=== Section Start ===

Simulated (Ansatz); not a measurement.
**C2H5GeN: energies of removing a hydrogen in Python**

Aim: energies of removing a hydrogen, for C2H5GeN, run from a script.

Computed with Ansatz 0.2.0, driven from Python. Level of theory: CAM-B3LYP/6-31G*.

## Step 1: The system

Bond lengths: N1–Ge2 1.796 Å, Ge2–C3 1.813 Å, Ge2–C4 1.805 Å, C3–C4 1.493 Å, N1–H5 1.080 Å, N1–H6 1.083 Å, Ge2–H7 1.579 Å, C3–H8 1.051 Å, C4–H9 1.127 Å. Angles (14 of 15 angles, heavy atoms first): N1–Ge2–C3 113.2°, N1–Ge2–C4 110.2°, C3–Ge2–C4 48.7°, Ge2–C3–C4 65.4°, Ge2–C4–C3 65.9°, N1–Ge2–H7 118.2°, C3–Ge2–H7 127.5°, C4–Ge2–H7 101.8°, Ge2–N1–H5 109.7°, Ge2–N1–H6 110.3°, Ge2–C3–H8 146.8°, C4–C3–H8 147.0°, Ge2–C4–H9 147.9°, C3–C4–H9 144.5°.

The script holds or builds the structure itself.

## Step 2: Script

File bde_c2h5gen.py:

=== Section End ===

Exactly reproduce every line of the records.

» **ANSWER AREA**:
Simulated (Ansatz); not a measurement.
**C2H5GeN: energies of removing a hydrogen in Python**

Aim: energies of removing a hydrogen, for C2H5GeN, run from a script.

Computed with Ansatz 0.2.0, driven from Python. Level of theory: CAM-B3LYP/6-31G*.

## Step 1: The system

Bond lengths: N1–Ge2 1.796 Å, Ge2–C3 1.813 Å, Ge2–C4 1.805 Å, C3–C4 1.493 Å, N1–H5 1.080 Å, N1–H6 1.083 Å, Ge2–H7 1.579 Å, C3–H8 1.051 Å, C4–H9 1.127 Å. Angles (14 of 15 angles, heavy atoms first): N1–Ge2–C3 113.2°, N1–Ge2–C4 110.2°, C3–Ge2–C4 48.7°, Ge2–C3–C4 65.4°, Ge2–C4–C3 65.9°, N1–Ge2–H7 118.2°, C3–Ge2–H7 127.5°, C4–Ge2–H7 101.8°, Ge2–N1–H5 109.7°, Ge2–N1–H6 110.3°, Ge2–C3–H8 146.8°, C4–C3–H8 147.0°, Ge2–C4–H9 147.9°, C3–C4–H9 144.5°.

The script holds or builds the structure itself.

## Step 2: Script

File bde_c2h5gen.py:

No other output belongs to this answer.